SOURCE INFORMATION.
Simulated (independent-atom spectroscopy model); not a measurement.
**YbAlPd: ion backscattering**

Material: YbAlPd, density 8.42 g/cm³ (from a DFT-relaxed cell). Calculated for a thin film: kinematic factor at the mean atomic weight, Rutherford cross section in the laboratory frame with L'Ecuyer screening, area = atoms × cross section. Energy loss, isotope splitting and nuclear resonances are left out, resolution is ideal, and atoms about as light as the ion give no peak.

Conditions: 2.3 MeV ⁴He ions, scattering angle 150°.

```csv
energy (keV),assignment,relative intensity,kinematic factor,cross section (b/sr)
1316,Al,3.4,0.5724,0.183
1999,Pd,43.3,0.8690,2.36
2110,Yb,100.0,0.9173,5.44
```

WORK INSTRUCTION. Exactly as shown, output all of the material above.

WRITTEN ANSWER.
Simulated (independent-atom spectroscopy model); not a measurement.
**YbAlPd: ion backscattering**

Material: YbAlPd, density 8.42 g/cm³ (from a DFT-relaxed cell). Calculated for a thin film: kinematic factor at the mean atomic weight, Rutherford cross section in the laboratory frame with L'Ecuyer screening, area = atoms × cross section. Energy loss, isotope splitting and nuclear resonances are left out, resolution is ideal, and atoms about as light as the ion give no peak.

Conditions: 2.3 MeV ⁴He ions, scattering angle 150°.

```csv
energy (keV),assignment,relative intensity,kinematic factor,cross section (b/sr)
1316,Al,3.4,0.5724,0.183
1999,Pd,43.3,0.8690,2.36
2110,Yb,100.0,0.9173,5.44
```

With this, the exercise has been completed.